Dataset entries —
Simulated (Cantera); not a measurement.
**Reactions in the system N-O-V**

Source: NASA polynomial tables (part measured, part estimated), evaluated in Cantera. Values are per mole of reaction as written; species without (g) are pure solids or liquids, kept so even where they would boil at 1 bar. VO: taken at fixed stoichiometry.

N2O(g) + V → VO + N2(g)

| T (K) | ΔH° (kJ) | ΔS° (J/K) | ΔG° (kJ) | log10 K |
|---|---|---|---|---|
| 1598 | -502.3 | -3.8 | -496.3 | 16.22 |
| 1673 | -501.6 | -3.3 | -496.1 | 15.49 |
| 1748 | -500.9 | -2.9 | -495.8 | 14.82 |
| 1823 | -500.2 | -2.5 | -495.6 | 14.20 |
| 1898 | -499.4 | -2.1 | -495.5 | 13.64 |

Brief — The lines above, from the start of the records through the one containing "-495.6 | 14.20 |", are to be printed exactly, and nothing else is to be included.

Written reply —
Simulated (Cantera); not a measurement.
**Reactions in the system N-O-V**

Source: NASA polynomial tables (part measured, part estimated), evaluated in Cantera. Values are per mole of reaction as written; species without (g) are pure solids or liquids, kept so even where they would boil at 1 bar. VO: taken at fixed stoichiometry.

N2O(g) + V → VO + N2(g)

| T (K) | ΔH° (kJ) | ΔS° (J/K) | ΔG° (kJ) | log10 K |
|---|---|---|---|---|
| 1598 | -502.3 | -3.8 | -496.3 | 16.22 |
| 1673 | -501.6 | -3.3 | -496.1 | 15.49 |
| 1748 | -500.9 | -2.9 | -495.8 | 14.82 |
| 1823 | -500.2 | -2.5 | -495.6 | 14.20 |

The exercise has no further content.